▶ ACTIVITY: Print nothing except the lines of the listing below from the line with "Optical modes without" to the line with "For comparison, on", each exactly as written, both ends included.

▶ PROVIDED DATA:
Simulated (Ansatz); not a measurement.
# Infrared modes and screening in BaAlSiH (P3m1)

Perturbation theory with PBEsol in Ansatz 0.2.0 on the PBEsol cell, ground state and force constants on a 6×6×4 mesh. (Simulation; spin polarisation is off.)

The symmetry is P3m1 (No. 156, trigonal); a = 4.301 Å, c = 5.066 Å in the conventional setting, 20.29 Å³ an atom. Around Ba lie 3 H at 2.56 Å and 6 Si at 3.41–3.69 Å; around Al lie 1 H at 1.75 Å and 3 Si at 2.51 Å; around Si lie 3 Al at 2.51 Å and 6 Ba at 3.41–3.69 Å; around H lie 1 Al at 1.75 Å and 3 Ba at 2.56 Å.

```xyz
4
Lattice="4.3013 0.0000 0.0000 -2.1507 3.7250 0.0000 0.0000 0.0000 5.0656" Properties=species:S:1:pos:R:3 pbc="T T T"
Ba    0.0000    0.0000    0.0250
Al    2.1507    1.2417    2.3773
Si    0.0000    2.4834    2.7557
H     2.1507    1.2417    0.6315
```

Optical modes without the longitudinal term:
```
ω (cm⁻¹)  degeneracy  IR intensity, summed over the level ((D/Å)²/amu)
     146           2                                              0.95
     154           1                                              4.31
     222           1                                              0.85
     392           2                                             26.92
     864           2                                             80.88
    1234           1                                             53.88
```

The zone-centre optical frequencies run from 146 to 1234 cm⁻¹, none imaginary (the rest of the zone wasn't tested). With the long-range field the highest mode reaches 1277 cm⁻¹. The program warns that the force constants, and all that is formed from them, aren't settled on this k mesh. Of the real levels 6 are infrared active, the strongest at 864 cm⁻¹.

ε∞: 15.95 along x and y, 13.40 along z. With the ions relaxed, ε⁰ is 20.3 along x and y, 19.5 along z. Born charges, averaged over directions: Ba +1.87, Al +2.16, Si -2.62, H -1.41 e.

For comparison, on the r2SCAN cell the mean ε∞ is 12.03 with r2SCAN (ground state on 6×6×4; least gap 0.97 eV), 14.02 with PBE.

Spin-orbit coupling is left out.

▶ RESPONSE:
Optical modes without the longitudinal term:
```
ω (cm⁻¹)  degeneracy  IR intensity, summed over the level ((D/Å)²/amu)
     146           2                                              0.95
     154           1                                              4.31
     222           1                                              0.85
     392           2                                             26.92
     864           2                                             80.88
    1234           1                                             53.88
```

The zone-centre optical frequencies run from 146 to 1234 cm⁻¹, none imaginary (the rest of the zone wasn't tested). With the long-range field the highest mode reaches 1277 cm⁻¹. The program warns that the force constants, and all that is formed from them, aren't settled on this k mesh. Of the real levels 6 are infrared active, the strongest at 864 cm⁻¹.

ε∞: 15.95 along x and y, 13.40 along z. With the ions relaxed, ε⁰ is 20.3 along x and y, 19.5 along z. Born charges, averaged over directions: Ba +1.87, Al +2.16, Si -2.62, H -1.41 e.

For comparison, on the r2SCAN cell the mean ε∞ is 12.03 with r2SCAN (ground state on 6×6×4; least gap 0.97 eV), 14.02 with PBE.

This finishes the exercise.